☆ ☆ ☆ ☆ ☆

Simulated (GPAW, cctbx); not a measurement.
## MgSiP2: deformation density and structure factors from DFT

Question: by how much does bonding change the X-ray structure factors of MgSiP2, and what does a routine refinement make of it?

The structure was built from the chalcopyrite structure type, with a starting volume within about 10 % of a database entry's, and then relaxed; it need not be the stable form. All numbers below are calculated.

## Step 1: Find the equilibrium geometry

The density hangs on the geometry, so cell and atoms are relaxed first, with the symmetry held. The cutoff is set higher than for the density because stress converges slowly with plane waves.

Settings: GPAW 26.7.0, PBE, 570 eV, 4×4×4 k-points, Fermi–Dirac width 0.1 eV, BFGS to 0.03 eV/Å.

☆ ☆ ☆ ☆ ☆

WORK REQUEST: Exactly as written, repeat the lines from the start of the listing through the line containing "The density hangs", both included.

EXERCISE RESULT:
Simulated (GPAW, cctbx); not a measurement.
## MgSiP2: deformation density and structure factors from DFT

Question: by how much does bonding change the X-ray structure factors of MgSiP2, and what does a routine refinement make of it?

The structure was built from the chalcopyrite structure type, with a starting volume within about 10 % of a database entry's, and then relaxed; it need not be the stable form. All numbers below are calculated.

## Step 1: Find the equilibrium geometry

The density hangs on the geometry, so cell and atoms are relaxed first, with the symmetry held. The cutoff is set higher than for the density because stress converges slowly with plane waves.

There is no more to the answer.